= SUPPLIED INFORMATION =
┌──
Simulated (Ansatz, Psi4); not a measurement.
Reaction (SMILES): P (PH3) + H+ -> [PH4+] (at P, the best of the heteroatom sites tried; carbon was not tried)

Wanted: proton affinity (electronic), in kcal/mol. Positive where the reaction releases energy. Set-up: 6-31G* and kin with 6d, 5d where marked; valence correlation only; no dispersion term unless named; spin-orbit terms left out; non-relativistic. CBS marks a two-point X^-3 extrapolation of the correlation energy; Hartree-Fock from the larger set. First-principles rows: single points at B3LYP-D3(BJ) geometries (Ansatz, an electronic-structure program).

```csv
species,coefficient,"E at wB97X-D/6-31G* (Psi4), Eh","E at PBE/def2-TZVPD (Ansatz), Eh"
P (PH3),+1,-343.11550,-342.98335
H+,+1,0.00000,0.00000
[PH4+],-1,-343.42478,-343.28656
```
└──

= REQUIRED ACTION =
Transcribe, exactly as written, all lines of the entries above from the first to the one containing "Reaction (SMILES): P", and no more.

= PROBLEM SOLUTION =
Simulated (Ansatz, Psi4); not a measurement.
Reaction (SMILES): P (PH3) + H+ -> [PH4+] (at P, the best of the heteroatom sites tried; carbon was not tried)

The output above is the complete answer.